+++ EXTRACTED DATA +++

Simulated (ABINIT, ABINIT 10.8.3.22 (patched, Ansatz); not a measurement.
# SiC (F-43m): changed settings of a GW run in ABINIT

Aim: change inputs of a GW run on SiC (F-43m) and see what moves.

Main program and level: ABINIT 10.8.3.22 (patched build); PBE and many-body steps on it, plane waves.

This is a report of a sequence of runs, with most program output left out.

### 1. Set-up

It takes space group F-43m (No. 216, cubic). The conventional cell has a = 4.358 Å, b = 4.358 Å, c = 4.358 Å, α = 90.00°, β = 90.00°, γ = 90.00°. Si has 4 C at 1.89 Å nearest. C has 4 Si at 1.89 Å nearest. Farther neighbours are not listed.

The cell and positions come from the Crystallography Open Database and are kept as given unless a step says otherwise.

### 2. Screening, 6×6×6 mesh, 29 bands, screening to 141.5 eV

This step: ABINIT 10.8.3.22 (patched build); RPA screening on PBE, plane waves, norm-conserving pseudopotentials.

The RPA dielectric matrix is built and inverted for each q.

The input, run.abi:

+++

# EXERCISE
Print the records again, exactly as they stand above.

# TASK SOLUTION
Simulated (ABINIT, ABINIT 10.8.3.22 (patched, Ansatz); not a measurement.
# SiC (F-43m): changed settings of a GW run in ABINIT

Aim: change inputs of a GW run on SiC (F-43m) and see what moves.

Main program and level: ABINIT 10.8.3.22 (patched build); PBE and many-body steps on it, plane waves.

This is a report of a sequence of runs, with most program output left out.

### 1. Set-up

It takes space group F-43m (No. 216, cubic). The conventional cell has a = 4.358 Å, b = 4.358 Å, c = 4.358 Å, α = 90.00°, β = 90.00°, γ = 90.00°. Si has 4 C at 1.89 Å nearest. C has 4 Si at 1.89 Å nearest. Farther neighbours are not listed.

The cell and positions come from the Crystallography Open Database and are kept as given unless a step says otherwise.

### 2. Screening, 6×6×6 mesh, 29 bands, screening to 141.5 eV

This step: ABINIT 10.8.3.22 (patched build); RPA screening on PBE, plane waves, norm-conserving pseudopotentials.

The RPA dielectric matrix is built and inverted for each q.

The input, run.abi:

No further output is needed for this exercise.